• _LISTED RECORDS_:
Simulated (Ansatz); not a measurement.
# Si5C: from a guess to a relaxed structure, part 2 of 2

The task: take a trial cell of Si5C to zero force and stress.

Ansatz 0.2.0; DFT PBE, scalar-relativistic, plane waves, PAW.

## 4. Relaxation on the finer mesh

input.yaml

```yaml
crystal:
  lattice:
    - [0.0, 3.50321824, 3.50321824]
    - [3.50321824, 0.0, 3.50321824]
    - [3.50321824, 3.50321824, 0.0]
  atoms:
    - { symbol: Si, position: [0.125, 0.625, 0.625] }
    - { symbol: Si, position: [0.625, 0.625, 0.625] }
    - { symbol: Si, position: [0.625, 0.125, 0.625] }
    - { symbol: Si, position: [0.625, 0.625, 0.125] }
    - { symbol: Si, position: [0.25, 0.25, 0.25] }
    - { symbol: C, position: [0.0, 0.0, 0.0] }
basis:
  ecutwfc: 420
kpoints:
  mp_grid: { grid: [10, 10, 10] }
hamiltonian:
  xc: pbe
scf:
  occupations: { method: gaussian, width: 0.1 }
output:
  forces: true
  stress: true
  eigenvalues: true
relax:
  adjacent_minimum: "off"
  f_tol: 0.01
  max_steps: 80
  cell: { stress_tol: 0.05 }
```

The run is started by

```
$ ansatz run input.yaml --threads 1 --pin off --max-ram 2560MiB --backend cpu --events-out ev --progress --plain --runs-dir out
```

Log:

• _ACTIVITY_: Print all the entries exactly as written.

• _ANSWER AREA_:
Simulated (Ansatz); not a measurement.
# Si5C: from a guess to a relaxed structure, part 2 of 2

The task: take a trial cell of Si5C to zero force and stress.

Ansatz 0.2.0; DFT PBE, scalar-relativistic, plane waves, PAW.

## 4. Relaxation on the finer mesh

input.yaml

```yaml
crystal:
  lattice:
    - [0.0, 3.50321824, 3.50321824]
    - [3.50321824, 0.0, 3.50321824]
    - [3.50321824, 3.50321824, 0.0]
  atoms:
    - { symbol: Si, position: [0.125, 0.625, 0.625] }
    - { symbol: Si, position: [0.625, 0.625, 0.625] }
    - { symbol: Si, position: [0.625, 0.125, 0.625] }
    - { symbol: Si, position: [0.625, 0.625, 0.125] }
    - { symbol: Si, position: [0.25, 0.25, 0.25] }
    - { symbol: C, position: [0.0, 0.0, 0.0] }
basis:
  ecutwfc: 420
kpoints:
  mp_grid: { grid: [10, 10, 10] }
hamiltonian:
  xc: pbe
scf:
  occupations: { method: gaussian, width: 0.1 }
output:
  forces: true
  stress: true
  eigenvalues: true
relax:
  adjacent_minimum: "off"
  f_tol: 0.01
  max_steps: 80
  cell: { stress_tol: 0.05 }
```

The run is started by

```
$ ansatz run input.yaml --threads 1 --pin off --max-ram 2560MiB --backend cpu --events-out ev --progress --plain --runs-dir out
```

Log:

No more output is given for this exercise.